▸ **EXERCISE**: Print each record below exactly as it appears.

--
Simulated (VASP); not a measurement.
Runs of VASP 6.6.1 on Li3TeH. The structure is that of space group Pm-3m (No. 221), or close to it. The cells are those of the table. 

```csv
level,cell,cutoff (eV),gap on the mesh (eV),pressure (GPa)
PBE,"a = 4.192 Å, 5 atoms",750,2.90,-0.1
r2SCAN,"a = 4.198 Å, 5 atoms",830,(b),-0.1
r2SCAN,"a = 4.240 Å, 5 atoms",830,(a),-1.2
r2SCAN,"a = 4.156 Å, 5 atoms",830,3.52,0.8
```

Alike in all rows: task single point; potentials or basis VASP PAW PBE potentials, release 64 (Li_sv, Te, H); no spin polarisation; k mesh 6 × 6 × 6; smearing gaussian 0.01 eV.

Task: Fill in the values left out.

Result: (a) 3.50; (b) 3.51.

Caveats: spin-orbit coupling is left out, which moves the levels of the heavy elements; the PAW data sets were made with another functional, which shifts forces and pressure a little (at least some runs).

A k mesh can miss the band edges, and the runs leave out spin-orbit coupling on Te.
--

▸ **WORKED SOLUTION**:
Simulated (VASP); not a measurement.
Runs of VASP 6.6.1 on Li3TeH. The structure is that of space group Pm-3m (No. 221), or close to it. The cells are those of the table. 

```csv
level,cell,cutoff (eV),gap on the mesh (eV),pressure (GPa)
PBE,"a = 4.192 Å, 5 atoms",750,2.90,-0.1
r2SCAN,"a = 4.198 Å, 5 atoms",830,(b),-0.1
r2SCAN,"a = 4.240 Å, 5 atoms",830,(a),-1.2
r2SCAN,"a = 4.156 Å, 5 atoms",830,3.52,0.8
```

Alike in all rows: task single point; potentials or basis VASP PAW PBE potentials, release 64 (Li_sv, Te, H); no spin polarisation; k mesh 6 × 6 × 6; smearing gaussian 0.01 eV.

Task: Fill in the values left out.

Result: (a) 3.50; (b) 3.51.

Caveats: spin-orbit coupling is left out, which moves the levels of the heavy elements; the PAW data sets were made with another functional, which shifts forces and pressure a little (at least some runs).

A k mesh can miss the band edges, and the runs leave out spin-orbit coupling on Te.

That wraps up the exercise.